=== GIVEN DATA ===
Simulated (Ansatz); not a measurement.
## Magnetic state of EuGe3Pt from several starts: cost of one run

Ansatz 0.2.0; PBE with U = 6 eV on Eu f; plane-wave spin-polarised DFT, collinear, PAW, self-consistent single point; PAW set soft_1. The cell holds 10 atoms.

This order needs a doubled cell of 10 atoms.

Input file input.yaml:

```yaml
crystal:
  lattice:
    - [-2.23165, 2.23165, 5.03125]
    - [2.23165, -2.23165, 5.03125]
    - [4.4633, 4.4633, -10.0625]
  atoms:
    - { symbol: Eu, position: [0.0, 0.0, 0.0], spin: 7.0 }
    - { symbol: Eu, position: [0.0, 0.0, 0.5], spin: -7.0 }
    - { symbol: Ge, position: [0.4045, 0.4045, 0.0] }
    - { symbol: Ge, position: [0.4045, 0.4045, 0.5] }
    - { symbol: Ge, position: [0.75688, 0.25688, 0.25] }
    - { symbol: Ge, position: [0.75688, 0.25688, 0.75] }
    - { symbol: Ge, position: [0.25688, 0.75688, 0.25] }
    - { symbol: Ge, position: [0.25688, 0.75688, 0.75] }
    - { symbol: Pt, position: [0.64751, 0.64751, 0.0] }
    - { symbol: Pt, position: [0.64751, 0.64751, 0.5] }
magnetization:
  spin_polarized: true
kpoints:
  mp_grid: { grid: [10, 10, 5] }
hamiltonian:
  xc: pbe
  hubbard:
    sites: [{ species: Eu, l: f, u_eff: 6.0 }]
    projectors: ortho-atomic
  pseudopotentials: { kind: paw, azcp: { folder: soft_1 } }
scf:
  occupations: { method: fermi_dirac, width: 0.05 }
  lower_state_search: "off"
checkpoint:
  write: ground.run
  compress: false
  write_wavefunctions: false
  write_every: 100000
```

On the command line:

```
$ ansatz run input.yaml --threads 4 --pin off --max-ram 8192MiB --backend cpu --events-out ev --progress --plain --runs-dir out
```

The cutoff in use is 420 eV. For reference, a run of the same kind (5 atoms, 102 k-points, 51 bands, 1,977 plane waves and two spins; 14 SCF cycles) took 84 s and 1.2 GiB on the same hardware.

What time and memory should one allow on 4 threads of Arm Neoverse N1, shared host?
===

Begin at the first line of the entries above and copy every line exactly, ending with the line that contains "The cutoff in".

Simulated (Ansatz); not a measurement.
## Magnetic state of EuGe3Pt from several starts: cost of one run

Ansatz 0.2.0; PBE with U = 6 eV on Eu f; plane-wave spin-polarised DFT, collinear, PAW, self-consistent single point; PAW set soft_1. The cell holds 10 atoms.

This order needs a doubled cell of 10 atoms.

Input file input.yaml:

```yaml
crystal:
  lattice:
    - [-2.23165, 2.23165, 5.03125]
    - [2.23165, -2.23165, 5.03125]
    - [4.4633, 4.4633, -10.0625]
  atoms:
    - { symbol: Eu, position: [0.0, 0.0, 0.0], spin: 7.0 }
    - { symbol: Eu, position: [0.0, 0.0, 0.5], spin: -7.0 }
    - { symbol: Ge, position: [0.4045, 0.4045, 0.0] }
    - { symbol: Ge, position: [0.4045, 0.4045, 0.5] }
    - { symbol: Ge, position: [0.75688, 0.25688, 0.25] }
    - { symbol: Ge, position: [0.75688, 0.25688, 0.75] }
    - { symbol: Ge, position: [0.25688, 0.75688, 0.25] }
    - { symbol: Ge, position: [0.25688, 0.75688, 0.75] }
    - { symbol: Pt, position: [0.64751, 0.64751, 0.0] }
    - { symbol: Pt, position: [0.64751, 0.64751, 0.5] }
magnetization:
  spin_polarized: true
kpoints:
  mp_grid: { grid: [10, 10, 5] }
hamiltonian:
  xc: pbe
  hubbard:
    sites: [{ species: Eu, l: f, u_eff: 6.0 }]
    projectors: ortho-atomic
  pseudopotentials: { kind: paw, azcp: { folder: soft_1 } }
scf:
  occupations: { method: fermi_dirac, width: 0.05 }
  lower_state_search: "off"
checkpoint:
  write: ground.run
  compress: false
  write_wavefunctions: false
  write_every: 100000
```

On the command line:

```
$ ansatz run input.yaml --threads 4 --pin off --max-ram 8192MiB --backend cpu --events-out ev --progress --plain --runs-dir out
```

The cutoff in use is 420 eV. For reference, a run of the same kind (5 atoms, 102 k-points, 51 bands, 1,977 plane waves and two spins; 14 SCF cycles) took 84 s and 1.2 GiB on the same hardware.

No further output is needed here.